Brief →
Starting with the line that contains "computed − fit |" and stopping after the line that contains "-1.518 | -0.012 |", copy the entries below exactly. Include nothing else.

Records provided →
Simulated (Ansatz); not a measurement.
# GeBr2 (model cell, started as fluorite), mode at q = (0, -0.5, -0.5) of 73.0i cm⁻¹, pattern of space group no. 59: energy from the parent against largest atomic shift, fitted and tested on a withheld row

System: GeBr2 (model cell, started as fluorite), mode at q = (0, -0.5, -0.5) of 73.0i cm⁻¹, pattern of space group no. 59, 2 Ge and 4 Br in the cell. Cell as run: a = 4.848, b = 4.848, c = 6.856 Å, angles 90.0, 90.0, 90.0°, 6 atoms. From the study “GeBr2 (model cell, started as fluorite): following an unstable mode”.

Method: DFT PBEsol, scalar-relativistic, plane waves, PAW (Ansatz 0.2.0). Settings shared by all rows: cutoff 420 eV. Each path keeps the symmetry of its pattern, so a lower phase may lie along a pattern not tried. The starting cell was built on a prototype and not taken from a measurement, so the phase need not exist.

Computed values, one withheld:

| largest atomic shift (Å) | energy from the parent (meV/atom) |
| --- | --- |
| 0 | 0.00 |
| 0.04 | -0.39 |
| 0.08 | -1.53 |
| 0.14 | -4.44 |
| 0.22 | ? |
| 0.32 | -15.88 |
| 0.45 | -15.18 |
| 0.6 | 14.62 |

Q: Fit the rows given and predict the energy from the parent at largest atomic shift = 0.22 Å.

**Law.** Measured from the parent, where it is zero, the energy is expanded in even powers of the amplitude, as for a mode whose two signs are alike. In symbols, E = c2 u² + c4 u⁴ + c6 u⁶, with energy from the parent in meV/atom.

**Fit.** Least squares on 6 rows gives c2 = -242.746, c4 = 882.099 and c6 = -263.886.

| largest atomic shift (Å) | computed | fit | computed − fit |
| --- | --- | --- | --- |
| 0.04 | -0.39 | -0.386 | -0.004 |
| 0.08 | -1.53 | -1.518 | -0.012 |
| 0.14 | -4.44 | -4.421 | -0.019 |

Task response →
| largest atomic shift (Å) | computed | fit | computed − fit |
| --- | --- | --- | --- |
| 0.04 | -0.39 | -0.386 | -0.004 |
| 0.08 | -1.53 | -1.518 | -0.012 |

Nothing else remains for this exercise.